Listed entries:
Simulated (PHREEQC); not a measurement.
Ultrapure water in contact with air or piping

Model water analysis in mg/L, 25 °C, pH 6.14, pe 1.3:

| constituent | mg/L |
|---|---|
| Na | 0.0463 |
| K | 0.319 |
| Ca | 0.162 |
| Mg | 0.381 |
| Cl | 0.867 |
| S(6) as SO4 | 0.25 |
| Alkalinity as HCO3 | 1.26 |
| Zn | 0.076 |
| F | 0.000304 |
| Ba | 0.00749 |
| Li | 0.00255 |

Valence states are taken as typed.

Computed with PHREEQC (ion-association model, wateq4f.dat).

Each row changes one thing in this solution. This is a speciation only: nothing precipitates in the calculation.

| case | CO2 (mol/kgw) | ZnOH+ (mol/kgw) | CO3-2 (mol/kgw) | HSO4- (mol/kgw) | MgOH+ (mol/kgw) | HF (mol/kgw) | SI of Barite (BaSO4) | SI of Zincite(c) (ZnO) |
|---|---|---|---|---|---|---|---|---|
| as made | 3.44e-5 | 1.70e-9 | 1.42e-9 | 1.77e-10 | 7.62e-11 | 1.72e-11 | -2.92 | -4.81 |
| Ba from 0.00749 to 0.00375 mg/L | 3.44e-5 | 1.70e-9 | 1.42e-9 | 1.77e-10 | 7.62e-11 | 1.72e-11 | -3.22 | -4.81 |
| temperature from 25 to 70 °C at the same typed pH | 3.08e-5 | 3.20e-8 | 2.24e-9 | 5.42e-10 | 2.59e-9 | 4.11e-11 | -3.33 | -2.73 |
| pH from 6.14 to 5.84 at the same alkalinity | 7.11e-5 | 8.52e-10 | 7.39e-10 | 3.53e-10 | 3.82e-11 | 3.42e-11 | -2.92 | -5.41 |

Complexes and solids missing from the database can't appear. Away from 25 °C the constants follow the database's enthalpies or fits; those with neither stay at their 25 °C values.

Work request: Within the listing above, give again exactly every line from the line with "-3.22 | -4.81 |" through the line with "-3.33 | -2.73 |", both included, and no other line.

Task response:
| Ba from 0.00749 to 0.00375 mg/L | 3.44e-5 | 1.70e-9 | 1.42e-9 | 1.77e-10 | 7.62e-11 | 1.72e-11 | -3.22 | -4.81 |
| temperature from 25 to 70 °C at the same typed pH | 3.08e-5 | 3.20e-8 | 2.24e-9 | 5.42e-10 | 2.59e-9 | 4.11e-11 | -3.33 | -2.73 |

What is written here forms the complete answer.